......

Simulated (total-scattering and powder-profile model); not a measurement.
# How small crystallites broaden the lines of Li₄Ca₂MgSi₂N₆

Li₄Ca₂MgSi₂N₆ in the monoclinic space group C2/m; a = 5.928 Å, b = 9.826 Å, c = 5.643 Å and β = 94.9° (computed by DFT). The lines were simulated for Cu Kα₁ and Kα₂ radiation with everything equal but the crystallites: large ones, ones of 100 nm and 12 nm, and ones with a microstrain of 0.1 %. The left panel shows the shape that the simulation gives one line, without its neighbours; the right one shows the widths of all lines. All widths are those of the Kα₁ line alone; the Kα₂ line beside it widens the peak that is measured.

......

Assignment: The entries above must be written out again exactly as they are.

Task result:
Simulated (total-scattering and powder-profile model); not a measurement.
# How small crystallites broaden the lines of Li₄Ca₂MgSi₂N₆

Li₄Ca₂MgSi₂N₆ in the monoclinic space group C2/m; a = 5.928 Å, b = 9.826 Å, c = 5.643 Å and β = 94.9° (computed by DFT). The lines were simulated for Cu Kα₁ and Kα₂ radiation with everything equal but the crystallites: large ones, ones of 100 nm and 12 nm, and ones with a microstrain of 0.1 %. The left panel shows the shape that the simulation gives one line, without its neighbours; the right one shows the widths of all lines. All widths are those of the Kα₁ line alone; the Kα₂ line beside it widens the peak that is measured.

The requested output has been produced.